*** Opening MATERIAL PROVIDED ***

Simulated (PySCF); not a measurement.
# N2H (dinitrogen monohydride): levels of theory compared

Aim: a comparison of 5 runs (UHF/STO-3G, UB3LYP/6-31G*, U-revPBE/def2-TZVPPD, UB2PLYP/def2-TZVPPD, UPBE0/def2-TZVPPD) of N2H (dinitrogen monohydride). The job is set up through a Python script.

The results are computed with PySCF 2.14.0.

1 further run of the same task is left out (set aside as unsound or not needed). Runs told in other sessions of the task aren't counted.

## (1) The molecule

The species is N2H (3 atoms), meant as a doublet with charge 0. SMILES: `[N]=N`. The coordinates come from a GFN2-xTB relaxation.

*** Closing MATERIAL PROVIDED ***

EXERCISE: Now output the listing above, exactly as it appears.

TASK OUTPUT:
Simulated (PySCF); not a measurement.
# N2H (dinitrogen monohydride): levels of theory compared

Aim: a comparison of 5 runs (UHF/STO-3G, UB3LYP/6-31G*, U-revPBE/def2-TZVPPD, UB2PLYP/def2-TZVPPD, UPBE0/def2-TZVPPD) of N2H (dinitrogen monohydride). The job is set up through a Python script.

The results are computed with PySCF 2.14.0.

1 further run of the same task is left out (set aside as unsound or not needed). Runs told in other sessions of the task aren't counted.

## (1) The molecule

The species is N2H (3 atoms), meant as a doublet with charge 0. SMILES: `[N]=N`. The coordinates come from a GFN2-xTB relaxation.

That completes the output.